STUDY MATERIAL ->
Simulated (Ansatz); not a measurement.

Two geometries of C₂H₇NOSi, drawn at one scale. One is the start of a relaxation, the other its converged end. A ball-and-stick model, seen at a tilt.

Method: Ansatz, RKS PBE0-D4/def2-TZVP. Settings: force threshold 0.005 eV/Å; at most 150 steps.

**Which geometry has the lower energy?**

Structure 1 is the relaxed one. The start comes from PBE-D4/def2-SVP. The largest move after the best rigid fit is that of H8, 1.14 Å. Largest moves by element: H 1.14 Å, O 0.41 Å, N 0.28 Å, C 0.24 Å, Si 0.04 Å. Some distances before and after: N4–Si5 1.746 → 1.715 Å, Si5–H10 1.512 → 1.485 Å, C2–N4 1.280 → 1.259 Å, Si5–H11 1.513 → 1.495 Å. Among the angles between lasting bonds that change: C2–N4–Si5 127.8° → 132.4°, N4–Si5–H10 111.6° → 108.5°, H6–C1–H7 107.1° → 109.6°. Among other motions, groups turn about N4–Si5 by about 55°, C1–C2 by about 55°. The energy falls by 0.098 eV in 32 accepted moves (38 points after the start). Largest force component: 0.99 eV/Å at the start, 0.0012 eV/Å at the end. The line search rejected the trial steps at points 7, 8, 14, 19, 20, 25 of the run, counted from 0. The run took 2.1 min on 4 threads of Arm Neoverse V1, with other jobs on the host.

WORK INSTRUCTION -> The first line of the entries, the line with "the lower energy?**", and every line between them should be retyped exactly, and nothing else.

ANSWER SECTION ->
Simulated (Ansatz); not a measurement.

Two geometries of C₂H₇NOSi, drawn at one scale. One is the start of a relaxation, the other its converged end. A ball-and-stick model, seen at a tilt.

Method: Ansatz, RKS PBE0-D4/def2-TZVP. Settings: force threshold 0.005 eV/Å; at most 150 steps.

**Which geometry has the lower energy?**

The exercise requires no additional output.